REQUIREMENT: Reproduce exactly the lines that run from the start of the records below to the line with "Planes alternate anion, cation", inclusive.

ENTRIES SUPPLIED:
########

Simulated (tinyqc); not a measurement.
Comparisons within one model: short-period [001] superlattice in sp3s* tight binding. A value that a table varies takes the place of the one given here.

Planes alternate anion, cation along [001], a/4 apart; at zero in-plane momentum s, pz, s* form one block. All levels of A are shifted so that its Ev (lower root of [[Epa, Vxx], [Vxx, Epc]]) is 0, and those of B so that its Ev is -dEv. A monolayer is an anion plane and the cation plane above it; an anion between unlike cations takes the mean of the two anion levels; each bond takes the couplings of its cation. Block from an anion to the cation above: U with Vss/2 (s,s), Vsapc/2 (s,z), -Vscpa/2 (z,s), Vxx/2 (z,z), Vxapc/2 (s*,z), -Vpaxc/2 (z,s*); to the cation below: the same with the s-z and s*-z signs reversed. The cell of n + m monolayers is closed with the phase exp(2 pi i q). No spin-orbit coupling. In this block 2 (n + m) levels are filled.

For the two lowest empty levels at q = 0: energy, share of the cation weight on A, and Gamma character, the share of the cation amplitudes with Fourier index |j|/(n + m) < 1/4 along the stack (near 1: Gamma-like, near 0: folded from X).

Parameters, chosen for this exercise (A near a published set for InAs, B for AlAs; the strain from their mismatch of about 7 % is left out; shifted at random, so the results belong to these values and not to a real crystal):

########

WORKED SOLUTION:
Simulated (tinyqc); not a measurement.
Comparisons within one model: short-period [001] superlattice in sp3s* tight binding. A value that a table varies takes the place of the one given here.

Planes alternate anion, cation along [001], a/4 apart; at zero in-plane momentum s, pz, s* form one block. All levels of A are shifted so that its Ev (lower root of [[Epa, Vxx], [Vxx, Epc]]) is 0, and those of B so that its Ev is -dEv. A monolayer is an anion plane and the cation plane above it; an anion between unlike cations takes the mean of the two anion levels; each bond takes the couplings of its cation. Block from an anion to the cation above: U with Vss/2 (s,s), Vsapc/2 (s,z), -Vscpa/2 (z,s), Vxx/2 (z,z), Vxapc/2 (s*,z), -Vpaxc/2 (z,s*); to the cation below: the same with the s-z and s*-z signs reversed. The cell of n + m monolayers is closed with the phase exp(2 pi i q). No spin-orbit coupling. In this block 2 (n + m) levels are filled.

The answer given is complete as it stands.